**Work task**
Without omitting anything, copy every entry word for word.

**Data listing**
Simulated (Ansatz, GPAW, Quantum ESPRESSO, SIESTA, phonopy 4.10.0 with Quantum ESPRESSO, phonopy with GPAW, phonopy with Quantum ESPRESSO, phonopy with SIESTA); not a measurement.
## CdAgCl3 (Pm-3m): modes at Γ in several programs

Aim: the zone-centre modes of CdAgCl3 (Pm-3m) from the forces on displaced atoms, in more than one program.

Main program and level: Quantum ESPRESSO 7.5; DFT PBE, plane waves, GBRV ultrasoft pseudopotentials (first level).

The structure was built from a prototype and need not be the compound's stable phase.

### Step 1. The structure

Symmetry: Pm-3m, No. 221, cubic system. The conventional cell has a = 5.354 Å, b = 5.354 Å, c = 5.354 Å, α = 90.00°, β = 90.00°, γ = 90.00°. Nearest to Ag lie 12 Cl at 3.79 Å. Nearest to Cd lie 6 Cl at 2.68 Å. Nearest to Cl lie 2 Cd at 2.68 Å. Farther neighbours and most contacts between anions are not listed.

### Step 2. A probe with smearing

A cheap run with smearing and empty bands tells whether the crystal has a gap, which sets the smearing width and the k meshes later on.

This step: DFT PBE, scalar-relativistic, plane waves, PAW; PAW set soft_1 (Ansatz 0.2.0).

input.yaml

**Task response**
Simulated (Ansatz, GPAW, Quantum ESPRESSO, SIESTA, phonopy 4.10.0 with Quantum ESPRESSO, phonopy with GPAW, phonopy with Quantum ESPRESSO, phonopy with SIESTA); not a measurement.
## CdAgCl3 (Pm-3m): modes at Γ in several programs

Aim: the zone-centre modes of CdAgCl3 (Pm-3m) from the forces on displaced atoms, in more than one program.

Main program and level: Quantum ESPRESSO 7.5; DFT PBE, plane waves, GBRV ultrasoft pseudopotentials (first level).

The structure was built from a prototype and need not be the compound's stable phase.

### Step 1. The structure

Symmetry: Pm-3m, No. 221, cubic system. The conventional cell has a = 5.354 Å, b = 5.354 Å, c = 5.354 Å, α = 90.00°, β = 90.00°, γ = 90.00°. Nearest to Ag lie 12 Cl at 3.79 Å. Nearest to Cd lie 6 Cl at 2.68 Å. Nearest to Cl lie 2 Cd at 2.68 Å. Farther neighbours and most contacts between anions are not listed.

### Step 2. A probe with smearing

A cheap run with smearing and empty bands tells whether the crystal has a gap, which sets the smearing width and the k meshes later on.

This step: DFT PBE, scalar-relativistic, plane waves, PAW; PAW set soft_1 (Ansatz 0.2.0).

input.yaml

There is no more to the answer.